============================================================
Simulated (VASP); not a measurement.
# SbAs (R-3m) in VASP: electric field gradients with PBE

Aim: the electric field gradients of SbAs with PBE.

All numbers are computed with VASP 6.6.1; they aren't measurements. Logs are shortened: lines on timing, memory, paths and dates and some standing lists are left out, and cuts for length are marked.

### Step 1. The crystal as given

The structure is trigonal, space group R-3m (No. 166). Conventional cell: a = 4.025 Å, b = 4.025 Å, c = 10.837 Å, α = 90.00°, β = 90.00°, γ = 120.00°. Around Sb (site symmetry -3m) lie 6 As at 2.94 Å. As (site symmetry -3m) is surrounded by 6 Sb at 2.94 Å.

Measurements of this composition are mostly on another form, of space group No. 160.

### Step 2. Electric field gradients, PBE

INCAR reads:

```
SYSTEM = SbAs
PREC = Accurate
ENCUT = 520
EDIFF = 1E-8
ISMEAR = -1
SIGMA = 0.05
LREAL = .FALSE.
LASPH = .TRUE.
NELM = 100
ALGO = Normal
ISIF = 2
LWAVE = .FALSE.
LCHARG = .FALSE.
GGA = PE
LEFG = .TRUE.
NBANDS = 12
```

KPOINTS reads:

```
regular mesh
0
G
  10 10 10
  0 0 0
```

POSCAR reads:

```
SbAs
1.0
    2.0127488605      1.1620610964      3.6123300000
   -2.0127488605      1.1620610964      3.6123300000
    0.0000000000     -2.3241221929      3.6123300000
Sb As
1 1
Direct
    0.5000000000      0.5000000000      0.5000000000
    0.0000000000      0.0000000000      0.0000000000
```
============================================================

Down to the final line, write out all of the material exactly.

RESPONSE –
Simulated (VASP); not a measurement.
# SbAs (R-3m) in VASP: electric field gradients with PBE

Aim: the electric field gradients of SbAs with PBE.

All numbers are computed with VASP 6.6.1; they aren't measurements. Logs are shortened: lines on timing, memory, paths and dates and some standing lists are left out, and cuts for length are marked.

### Step 1. The crystal as given

The structure is trigonal, space group R-3m (No. 166). Conventional cell: a = 4.025 Å, b = 4.025 Å, c = 10.837 Å, α = 90.00°, β = 90.00°, γ = 120.00°. Around Sb (site symmetry -3m) lie 6 As at 2.94 Å. As (site symmetry -3m) is surrounded by 6 Sb at 2.94 Å.

Measurements of this composition are mostly on another form, of space group No. 160.

### Step 2. Electric field gradients, PBE

INCAR reads:

```
SYSTEM = SbAs
PREC = Accurate
ENCUT = 520
EDIFF = 1E-8
ISMEAR = -1
SIGMA = 0.05
LREAL = .FALSE.
LASPH = .TRUE.
NELM = 100
ALGO = Normal
ISIF = 2
LWAVE = .FALSE.
LCHARG = .FALSE.
GGA = PE
LEFG = .TRUE.
NBANDS = 12
```

KPOINTS reads:

```
regular mesh
0
G
  10 10 10
  0 0 0
```

POSCAR reads:

```
SbAs
1.0
    2.0127488605      1.1620610964      3.6123300000
   -2.0127488605      1.1620610964      3.6123300000
    0.0000000000     -2.3241221929      3.6123300000
Sb As
1 1
Direct
    0.5000000000      0.5000000000      0.5000000000
    0.0000000000      0.0000000000      0.0000000000
```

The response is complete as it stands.